• _WORK INSTRUCTION_
Begin at the first line of the records below and, please, give each line again exactly until the line with "the d-electron count.**" is included.

•••

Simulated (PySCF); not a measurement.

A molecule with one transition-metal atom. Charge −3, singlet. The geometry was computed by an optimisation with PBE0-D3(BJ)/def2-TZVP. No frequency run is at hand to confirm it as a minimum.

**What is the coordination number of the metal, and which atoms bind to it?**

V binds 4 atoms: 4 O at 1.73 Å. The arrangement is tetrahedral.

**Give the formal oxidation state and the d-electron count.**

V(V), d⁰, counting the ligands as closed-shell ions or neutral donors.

•••

• _EXERCISE RESULT_
Simulated (PySCF); not a measurement.

A molecule with one transition-metal atom. Charge −3, singlet. The geometry was computed by an optimisation with PBE0-D3(BJ)/def2-TZVP. No frequency run is at hand to confirm it as a minimum.

**What is the coordination number of the metal, and which atoms bind to it?**

V binds 4 atoms: 4 O at 1.73 Å. The arrangement is tetrahedral.

**Give the formal oxidation state and the d-electron count.**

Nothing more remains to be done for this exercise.